- **Work instruction**
Every entry needs to be written out again exactly.

--- Provided records Enclosed Below ---

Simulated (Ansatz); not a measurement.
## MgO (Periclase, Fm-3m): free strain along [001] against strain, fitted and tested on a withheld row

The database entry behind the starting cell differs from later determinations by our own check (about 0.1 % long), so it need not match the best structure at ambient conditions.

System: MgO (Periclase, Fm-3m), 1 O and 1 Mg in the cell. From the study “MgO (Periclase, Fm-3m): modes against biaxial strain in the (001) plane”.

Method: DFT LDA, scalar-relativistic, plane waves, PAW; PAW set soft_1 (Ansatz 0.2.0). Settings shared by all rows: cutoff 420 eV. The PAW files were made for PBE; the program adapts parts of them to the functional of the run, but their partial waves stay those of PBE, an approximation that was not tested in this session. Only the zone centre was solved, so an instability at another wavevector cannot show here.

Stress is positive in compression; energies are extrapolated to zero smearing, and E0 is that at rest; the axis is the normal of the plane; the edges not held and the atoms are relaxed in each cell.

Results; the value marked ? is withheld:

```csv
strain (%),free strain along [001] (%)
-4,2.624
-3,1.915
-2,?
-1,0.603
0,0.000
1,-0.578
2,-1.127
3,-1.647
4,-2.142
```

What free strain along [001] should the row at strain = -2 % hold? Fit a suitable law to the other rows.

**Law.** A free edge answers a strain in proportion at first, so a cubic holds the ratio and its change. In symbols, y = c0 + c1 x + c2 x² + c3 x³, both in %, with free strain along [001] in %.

--- End of Enclosed Provided records ---

- **Exercise solution**
Simulated (Ansatz); not a measurement.
## MgO (Periclase, Fm-3m): free strain along [001] against strain, fitted and tested on a withheld row

The database entry behind the starting cell differs from later determinations by our own check (about 0.1 % long), so it need not match the best structure at ambient conditions.

System: MgO (Periclase, Fm-3m), 1 O and 1 Mg in the cell. From the study “MgO (Periclase, Fm-3m): modes against biaxial strain in the (001) plane”.

Method: DFT LDA, scalar-relativistic, plane waves, PAW; PAW set soft_1 (Ansatz 0.2.0). Settings shared by all rows: cutoff 420 eV. The PAW files were made for PBE; the program adapts parts of them to the functional of the run, but their partial waves stay those of PBE, an approximation that was not tested in this session. Only the zone centre was solved, so an instability at another wavevector cannot show here.

Stress is positive in compression; energies are extrapolated to zero smearing, and E0 is that at rest; the axis is the normal of the plane; the edges not held and the atoms are relaxed in each cell.

Results; the value marked ? is withheld:

```csv
strain (%),free strain along [001] (%)
-4,2.624
-3,1.915
-2,?
-1,0.603
0,0.000
1,-0.578
2,-1.127
3,-1.647
4,-2.142
```

What free strain along [001] should the row at strain = -2 % hold? Fit a suitable law to the other rows.

**Law.** A free edge answers a strain in proportion at first, so a cubic holds the ratio and its change. In symbols, y = c0 + c1 x + c2 x² + c3 x³, both in %, with free strain along [001] in %.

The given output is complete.